» **Exercise**: Copy every record below exactly as it stands.

** Supplied entries follows **
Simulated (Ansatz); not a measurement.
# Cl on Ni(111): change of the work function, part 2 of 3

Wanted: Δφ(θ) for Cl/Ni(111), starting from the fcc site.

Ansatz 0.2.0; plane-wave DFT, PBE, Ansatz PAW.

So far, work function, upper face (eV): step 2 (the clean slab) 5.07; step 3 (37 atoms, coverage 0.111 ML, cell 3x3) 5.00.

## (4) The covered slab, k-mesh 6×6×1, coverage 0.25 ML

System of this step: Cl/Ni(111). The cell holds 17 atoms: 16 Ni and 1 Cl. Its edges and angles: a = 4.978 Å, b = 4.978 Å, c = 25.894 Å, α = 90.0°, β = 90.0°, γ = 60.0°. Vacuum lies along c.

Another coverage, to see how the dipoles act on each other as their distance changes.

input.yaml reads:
** End of Supplied entries **

» **Your solution**:
Simulated (Ansatz); not a measurement.
# Cl on Ni(111): change of the work function, part 2 of 3

Wanted: Δφ(θ) for Cl/Ni(111), starting from the fcc site.

Ansatz 0.2.0; plane-wave DFT, PBE, Ansatz PAW.

So far, work function, upper face (eV): step 2 (the clean slab) 5.07; step 3 (37 atoms, coverage 0.111 ML, cell 3x3) 5.00.

## (4) The covered slab, k-mesh 6×6×1, coverage 0.25 ML

System of this step: Cl/Ni(111). The cell holds 17 atoms: 16 Ni and 1 Cl. Its edges and angles: a = 4.978 Å, b = 4.978 Å, c = 25.894 Å, α = 90.0°, β = 90.0°, γ = 60.0°. Vacuum lies along c.

Another coverage, to see how the dipoles act on each other as their distance changes.

input.yaml reads:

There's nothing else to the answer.